Supplied records START
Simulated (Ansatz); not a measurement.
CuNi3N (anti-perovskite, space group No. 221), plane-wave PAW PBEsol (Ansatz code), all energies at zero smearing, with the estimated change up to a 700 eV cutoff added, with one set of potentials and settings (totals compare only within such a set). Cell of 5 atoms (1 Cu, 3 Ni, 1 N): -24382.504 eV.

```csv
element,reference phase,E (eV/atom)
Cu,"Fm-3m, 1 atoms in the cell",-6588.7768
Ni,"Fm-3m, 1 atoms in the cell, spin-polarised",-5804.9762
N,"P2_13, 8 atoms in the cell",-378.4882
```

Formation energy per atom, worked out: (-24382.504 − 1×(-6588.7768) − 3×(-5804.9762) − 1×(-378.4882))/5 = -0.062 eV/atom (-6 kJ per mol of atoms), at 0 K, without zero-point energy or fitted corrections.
Supplied records END

- _Activity_
Give back every line above, unchanged.

- _Response area_
Simulated (Ansatz); not a measurement.
CuNi3N (anti-perovskite, space group No. 221), plane-wave PAW PBEsol (Ansatz code), all energies at zero smearing, with the estimated change up to a 700 eV cutoff added, with one set of potentials and settings (totals compare only within such a set). Cell of 5 atoms (1 Cu, 3 Ni, 1 N): -24382.504 eV.

```csv
element,reference phase,E (eV/atom)
Cu,"Fm-3m, 1 atoms in the cell",-6588.7768
Ni,"Fm-3m, 1 atoms in the cell, spin-polarised",-5804.9762
N,"P2_13, 8 atoms in the cell",-378.4882
```

Formation energy per atom, worked out: (-24382.504 − 1×(-6588.7768) − 3×(-5804.9762) − 1×(-378.4882))/5 = -0.062 eV/atom (-6 kJ per mol of atoms), at 0 K, without zero-point energy or fitted corrections.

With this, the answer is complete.